▸ **REQUIREMENT**
Line by line, transcribe all of the entries exactly.

▸ **DATASET EXCERPTS**
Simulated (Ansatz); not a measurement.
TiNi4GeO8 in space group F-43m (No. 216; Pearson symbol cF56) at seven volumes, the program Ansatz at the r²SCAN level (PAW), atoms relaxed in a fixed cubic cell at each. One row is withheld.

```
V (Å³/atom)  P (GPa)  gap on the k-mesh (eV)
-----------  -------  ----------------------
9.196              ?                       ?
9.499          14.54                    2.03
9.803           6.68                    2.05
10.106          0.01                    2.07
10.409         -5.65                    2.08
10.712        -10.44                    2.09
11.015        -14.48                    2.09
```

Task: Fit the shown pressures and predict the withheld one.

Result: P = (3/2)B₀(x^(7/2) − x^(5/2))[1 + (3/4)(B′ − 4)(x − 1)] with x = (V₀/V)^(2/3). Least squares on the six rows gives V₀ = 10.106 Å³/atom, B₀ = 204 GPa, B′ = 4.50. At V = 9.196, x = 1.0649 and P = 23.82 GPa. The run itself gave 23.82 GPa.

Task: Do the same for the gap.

▸ **ANSWER AREA**
Simulated (Ansatz); not a measurement.
TiNi4GeO8 in space group F-43m (No. 216; Pearson symbol cF56) at seven volumes, the program Ansatz at the r²SCAN level (PAW), atoms relaxed in a fixed cubic cell at each. One row is withheld.

```
V (Å³/atom)  P (GPa)  gap on the k-mesh (eV)
-----------  -------  ----------------------
9.196              ?                       ?
9.499          14.54                    2.03
9.803           6.68                    2.05
10.106          0.01                    2.07
10.409         -5.65                    2.08
10.712        -10.44                    2.09
11.015        -14.48                    2.09
```

Task: Fit the shown pressures and predict the withheld one.

Result: P = (3/2)B₀(x^(7/2) − x^(5/2))[1 + (3/4)(B′ − 4)(x − 1)] with x = (V₀/V)^(2/3). Least squares on the six rows gives V₀ = 10.106 Å³/atom, B₀ = 204 GPa, B′ = 4.50. At V = 9.196, x = 1.0649 and P = 23.82 GPa. The run itself gave 23.82 GPa.

Task: Do the same for the gap.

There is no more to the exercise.